Each line from the opening of the listing below through the line that contains "Single point, PBEsol**" is to be output exactly as written.

**Information shown**

····················

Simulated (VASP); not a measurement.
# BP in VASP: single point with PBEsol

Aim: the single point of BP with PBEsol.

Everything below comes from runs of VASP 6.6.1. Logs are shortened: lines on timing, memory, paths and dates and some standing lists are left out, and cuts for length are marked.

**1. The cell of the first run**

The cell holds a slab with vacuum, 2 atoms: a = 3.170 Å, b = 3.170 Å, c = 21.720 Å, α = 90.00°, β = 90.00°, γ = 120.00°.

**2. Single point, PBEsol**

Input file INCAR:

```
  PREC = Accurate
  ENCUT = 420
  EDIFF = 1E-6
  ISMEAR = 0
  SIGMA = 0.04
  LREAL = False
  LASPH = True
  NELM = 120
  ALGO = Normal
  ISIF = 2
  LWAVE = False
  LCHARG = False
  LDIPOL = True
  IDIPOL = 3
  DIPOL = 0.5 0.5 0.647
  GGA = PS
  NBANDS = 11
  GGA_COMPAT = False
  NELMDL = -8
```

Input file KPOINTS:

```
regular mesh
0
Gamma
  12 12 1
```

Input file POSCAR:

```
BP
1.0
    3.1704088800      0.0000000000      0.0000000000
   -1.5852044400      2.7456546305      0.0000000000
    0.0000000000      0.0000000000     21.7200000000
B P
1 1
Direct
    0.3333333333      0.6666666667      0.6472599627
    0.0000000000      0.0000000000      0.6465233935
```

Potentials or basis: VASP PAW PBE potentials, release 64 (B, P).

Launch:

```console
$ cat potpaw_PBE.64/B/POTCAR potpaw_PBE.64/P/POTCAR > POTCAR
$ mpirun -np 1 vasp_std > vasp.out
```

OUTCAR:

····················

**Exercise solution**
Simulated (VASP); not a measurement.
# BP in VASP: single point with PBEsol

Aim: the single point of BP with PBEsol.

Everything below comes from runs of VASP 6.6.1. Logs are shortened: lines on timing, memory, paths and dates and some standing lists are left out, and cuts for length are marked.

**1. The cell of the first run**

The cell holds a slab with vacuum, 2 atoms: a = 3.170 Å, b = 3.170 Å, c = 21.720 Å, α = 90.00°, β = 90.00°, γ = 120.00°.

**2. Single point, PBEsol**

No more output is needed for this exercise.